*Data excerpts*:
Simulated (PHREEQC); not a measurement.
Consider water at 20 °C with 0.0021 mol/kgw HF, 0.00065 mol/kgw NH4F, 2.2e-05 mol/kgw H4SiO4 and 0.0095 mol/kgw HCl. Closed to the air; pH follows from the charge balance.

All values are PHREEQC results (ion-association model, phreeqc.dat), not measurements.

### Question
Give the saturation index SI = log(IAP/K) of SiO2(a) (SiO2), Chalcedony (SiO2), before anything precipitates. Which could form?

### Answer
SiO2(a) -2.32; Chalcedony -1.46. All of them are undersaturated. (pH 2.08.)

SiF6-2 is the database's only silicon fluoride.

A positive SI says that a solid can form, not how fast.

*Requirement*: Please give all of the entries again, exactly as written.

*Answer area*:
Simulated (PHREEQC); not a measurement.
Consider water at 20 °C with 0.0021 mol/kgw HF, 0.00065 mol/kgw NH4F, 2.2e-05 mol/kgw H4SiO4 and 0.0095 mol/kgw HCl. Closed to the air; pH follows from the charge balance.

All values are PHREEQC results (ion-association model, phreeqc.dat), not measurements.

### Question
Give the saturation index SI = log(IAP/K) of SiO2(a) (SiO2), Chalcedony (SiO2), before anything precipitates. Which could form?

### Answer
SiO2(a) -2.32; Chalcedony -1.46. All of them are undersaturated. (pH 2.08.)

SiF6-2 is the database's only silicon fluoride.

A positive SI says that a solid can form, not how fast.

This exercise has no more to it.